* [Work instruction]: Everything from the first line of the material below through the line containing "The smearing width" is to be printed exactly, and nothing more.

*** Data shown Section Begins ***

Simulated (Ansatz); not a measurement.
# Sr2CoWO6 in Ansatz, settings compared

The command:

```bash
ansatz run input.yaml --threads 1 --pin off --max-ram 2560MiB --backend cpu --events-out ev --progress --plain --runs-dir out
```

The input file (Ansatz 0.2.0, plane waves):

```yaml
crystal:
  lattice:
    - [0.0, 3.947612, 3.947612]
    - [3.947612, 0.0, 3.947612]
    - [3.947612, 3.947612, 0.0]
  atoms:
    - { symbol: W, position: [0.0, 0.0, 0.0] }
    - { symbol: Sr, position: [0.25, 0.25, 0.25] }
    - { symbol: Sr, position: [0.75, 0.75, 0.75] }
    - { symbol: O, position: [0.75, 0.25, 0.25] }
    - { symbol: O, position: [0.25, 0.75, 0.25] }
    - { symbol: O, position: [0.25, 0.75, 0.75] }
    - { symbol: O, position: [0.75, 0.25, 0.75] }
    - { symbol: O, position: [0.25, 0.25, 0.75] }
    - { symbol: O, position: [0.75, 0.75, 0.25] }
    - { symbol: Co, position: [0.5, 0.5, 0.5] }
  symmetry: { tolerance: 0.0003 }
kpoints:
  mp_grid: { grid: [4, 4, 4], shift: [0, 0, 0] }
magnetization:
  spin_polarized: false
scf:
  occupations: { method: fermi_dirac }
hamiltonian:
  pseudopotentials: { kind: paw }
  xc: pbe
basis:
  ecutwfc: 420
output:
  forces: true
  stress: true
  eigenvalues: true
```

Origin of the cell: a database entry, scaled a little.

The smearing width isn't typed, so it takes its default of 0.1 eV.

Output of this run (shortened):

*** Data shown Section Ends ***

* [Worked solution]:
Simulated (Ansatz); not a measurement.
# Sr2CoWO6 in Ansatz, settings compared

The command:

```bash
ansatz run input.yaml --threads 1 --pin off --max-ram 2560MiB --backend cpu --events-out ev --progress --plain --runs-dir out
```

The input file (Ansatz 0.2.0, plane waves):

```yaml
crystal:
  lattice:
    - [0.0, 3.947612, 3.947612]
    - [3.947612, 0.0, 3.947612]
    - [3.947612, 3.947612, 0.0]
  atoms:
    - { symbol: W, position: [0.0, 0.0, 0.0] }
    - { symbol: Sr, position: [0.25, 0.25, 0.25] }
    - { symbol: Sr, position: [0.75, 0.75, 0.75] }
    - { symbol: O, position: [0.75, 0.25, 0.25] }
    - { symbol: O, position: [0.25, 0.75, 0.25] }
    - { symbol: O, position: [0.25, 0.75, 0.75] }
    - { symbol: O, position: [0.75, 0.25, 0.75] }
    - { symbol: O, position: [0.25, 0.25, 0.75] }
    - { symbol: O, position: [0.75, 0.75, 0.25] }
    - { symbol: Co, position: [0.5, 0.5, 0.5] }
  symmetry: { tolerance: 0.0003 }
kpoints:
  mp_grid: { grid: [4, 4, 4], shift: [0, 0, 0] }
magnetization:
  spin_polarized: false
scf:
  occupations: { method: fermi_dirac }
hamiltonian:
  pseudopotentials: { kind: paw }
  xc: pbe
basis:
  ecutwfc: 420
output:
  forces: true
  stress: true
  eigenvalues: true
```

Origin of the cell: a database entry, scaled a little.

The smearing width isn't typed, so it takes its default of 0.1 eV.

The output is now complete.